REQUIRED ACTION: Reproduce precisely the lines of the listing below, starting with the line that contains "Energies over the" and stopping after the line that contains "Temperature and zero-point"; include nothing else.

══════════
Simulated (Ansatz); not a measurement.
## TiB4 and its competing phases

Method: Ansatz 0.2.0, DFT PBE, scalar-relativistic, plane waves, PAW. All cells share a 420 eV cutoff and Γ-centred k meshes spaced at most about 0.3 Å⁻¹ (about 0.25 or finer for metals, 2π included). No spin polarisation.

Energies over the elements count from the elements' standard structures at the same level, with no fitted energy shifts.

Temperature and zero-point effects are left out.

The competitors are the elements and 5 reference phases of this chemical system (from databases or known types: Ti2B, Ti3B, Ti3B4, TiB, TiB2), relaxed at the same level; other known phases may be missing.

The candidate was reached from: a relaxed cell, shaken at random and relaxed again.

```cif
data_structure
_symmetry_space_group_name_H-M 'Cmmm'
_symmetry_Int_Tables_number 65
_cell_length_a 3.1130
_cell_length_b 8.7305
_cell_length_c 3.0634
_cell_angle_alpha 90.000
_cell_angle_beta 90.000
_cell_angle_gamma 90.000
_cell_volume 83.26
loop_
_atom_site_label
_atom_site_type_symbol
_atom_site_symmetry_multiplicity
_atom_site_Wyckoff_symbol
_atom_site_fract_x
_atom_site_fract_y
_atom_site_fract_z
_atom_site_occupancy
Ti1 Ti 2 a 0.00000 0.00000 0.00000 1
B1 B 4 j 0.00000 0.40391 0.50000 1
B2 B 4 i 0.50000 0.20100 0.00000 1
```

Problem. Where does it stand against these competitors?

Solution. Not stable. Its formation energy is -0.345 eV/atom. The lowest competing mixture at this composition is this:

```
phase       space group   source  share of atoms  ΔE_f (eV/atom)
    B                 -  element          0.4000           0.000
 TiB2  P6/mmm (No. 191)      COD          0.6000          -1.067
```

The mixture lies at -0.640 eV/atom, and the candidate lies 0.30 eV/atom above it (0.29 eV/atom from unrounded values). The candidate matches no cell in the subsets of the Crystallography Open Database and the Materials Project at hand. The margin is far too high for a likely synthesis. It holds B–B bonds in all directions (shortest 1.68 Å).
══════════

TASK ANSWER:
Energies over the elements count from the elements' standard structures at the same level, with no fitted energy shifts.

Temperature and zero-point effects are left out.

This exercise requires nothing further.